════════════════════

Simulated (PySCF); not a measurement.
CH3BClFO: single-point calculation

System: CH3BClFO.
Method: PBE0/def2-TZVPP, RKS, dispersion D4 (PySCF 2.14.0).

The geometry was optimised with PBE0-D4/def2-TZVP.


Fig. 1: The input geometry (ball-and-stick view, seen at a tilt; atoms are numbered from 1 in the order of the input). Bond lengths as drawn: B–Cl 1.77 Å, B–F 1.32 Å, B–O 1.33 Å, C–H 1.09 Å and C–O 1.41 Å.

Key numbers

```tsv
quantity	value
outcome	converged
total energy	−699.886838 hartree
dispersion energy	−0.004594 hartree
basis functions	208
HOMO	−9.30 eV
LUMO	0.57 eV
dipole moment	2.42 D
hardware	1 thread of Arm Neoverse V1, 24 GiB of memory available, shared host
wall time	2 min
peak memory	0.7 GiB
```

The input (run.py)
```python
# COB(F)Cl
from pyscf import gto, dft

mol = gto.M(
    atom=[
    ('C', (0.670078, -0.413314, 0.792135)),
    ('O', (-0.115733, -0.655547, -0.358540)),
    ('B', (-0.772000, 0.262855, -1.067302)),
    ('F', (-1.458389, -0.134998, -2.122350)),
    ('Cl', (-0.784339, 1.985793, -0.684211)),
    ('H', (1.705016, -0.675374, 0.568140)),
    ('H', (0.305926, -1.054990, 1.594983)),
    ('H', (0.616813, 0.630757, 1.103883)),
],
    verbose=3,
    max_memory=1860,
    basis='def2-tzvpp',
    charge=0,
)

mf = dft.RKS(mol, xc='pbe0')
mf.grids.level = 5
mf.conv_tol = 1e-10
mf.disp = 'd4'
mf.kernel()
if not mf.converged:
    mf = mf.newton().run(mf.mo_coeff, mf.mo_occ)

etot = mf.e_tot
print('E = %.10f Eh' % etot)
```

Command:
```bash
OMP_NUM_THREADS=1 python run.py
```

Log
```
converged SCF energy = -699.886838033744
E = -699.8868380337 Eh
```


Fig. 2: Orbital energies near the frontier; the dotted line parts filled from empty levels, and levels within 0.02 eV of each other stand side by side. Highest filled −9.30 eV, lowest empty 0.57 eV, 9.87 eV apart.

════════════════════

» Work item
Return the lines above precisely as they appear, beginning at the first line and ending at the line with "The geometry was", and nothing after it.

» Solution
Simulated (PySCF); not a measurement.
CH3BClFO: single-point calculation

System: CH3BClFO.
Method: PBE0/def2-TZVPP, RKS, dispersion D4 (PySCF 2.14.0).

The geometry was optimised with PBE0-D4/def2-TZVP.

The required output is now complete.